- _Provided data_:
▬▬▬

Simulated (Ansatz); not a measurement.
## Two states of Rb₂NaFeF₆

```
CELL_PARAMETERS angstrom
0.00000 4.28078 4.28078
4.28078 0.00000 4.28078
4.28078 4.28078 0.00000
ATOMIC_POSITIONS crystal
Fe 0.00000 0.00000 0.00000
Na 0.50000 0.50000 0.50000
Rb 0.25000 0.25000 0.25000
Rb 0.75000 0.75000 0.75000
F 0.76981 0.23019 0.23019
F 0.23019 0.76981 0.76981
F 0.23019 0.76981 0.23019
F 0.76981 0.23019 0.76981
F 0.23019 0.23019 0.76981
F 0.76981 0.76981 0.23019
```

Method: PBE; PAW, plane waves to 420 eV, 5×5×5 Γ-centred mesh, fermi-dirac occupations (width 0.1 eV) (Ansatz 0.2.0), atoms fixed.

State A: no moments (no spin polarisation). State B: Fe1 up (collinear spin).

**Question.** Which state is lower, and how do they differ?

▬▬▬

- _Work request_: Everything above from the line with "## Two states of Rb₂NaFeF₆" to the line with "State A: no", both included, must be repeated exactly, and nothing outside that range.

- _Exercise solution_:
## Two states of Rb₂NaFeF₆

```
CELL_PARAMETERS angstrom
0.00000 4.28078 4.28078
4.28078 0.00000 4.28078
4.28078 4.28078 0.00000
ATOMIC_POSITIONS crystal
Fe 0.00000 0.00000 0.00000
Na 0.50000 0.50000 0.50000
Rb 0.25000 0.25000 0.25000
Rb 0.75000 0.75000 0.75000
F 0.76981 0.23019 0.23019
F 0.23019 0.76981 0.76981
F 0.23019 0.76981 0.23019
F 0.76981 0.23019 0.76981
F 0.23019 0.23019 0.76981
F 0.76981 0.76981 0.23019
```

Method: PBE; PAW, plane waves to 420 eV, 5×5×5 Γ-centred mesh, fermi-dirac occupations (width 0.1 eV) (Ansatz 0.2.0), atoms fixed.

State A: no moments (no spin polarisation). State B: Fe1 up (collinear spin).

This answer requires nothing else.